==== Supplied information ====
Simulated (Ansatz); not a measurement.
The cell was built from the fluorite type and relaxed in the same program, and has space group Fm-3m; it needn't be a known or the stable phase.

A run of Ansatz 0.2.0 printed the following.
====

The entries above should be repeated exactly, every one of them.

Simulated (Ansatz); not a measurement.
The cell was built from the fluorite type and relaxed in the same program, and has space group Fm-3m; it needn't be a known or the stable phase.

A run of Ansatz 0.2.0 printed the following.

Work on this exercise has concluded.